*Provided information*.
==*==

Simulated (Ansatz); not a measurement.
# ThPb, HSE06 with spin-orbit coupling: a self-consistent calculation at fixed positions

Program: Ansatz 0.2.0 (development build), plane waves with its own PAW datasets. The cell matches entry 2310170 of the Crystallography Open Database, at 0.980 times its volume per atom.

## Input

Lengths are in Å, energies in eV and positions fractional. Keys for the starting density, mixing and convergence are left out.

==*==

*Required action*. An exact repetition of the material above is required, from its first line through the line holding "# ThPb, HSE06", with nothing added.

*Problem solution*.
Simulated (Ansatz); not a measurement.
# ThPb, HSE06 with spin-orbit coupling: a self-consistent calculation at fixed positions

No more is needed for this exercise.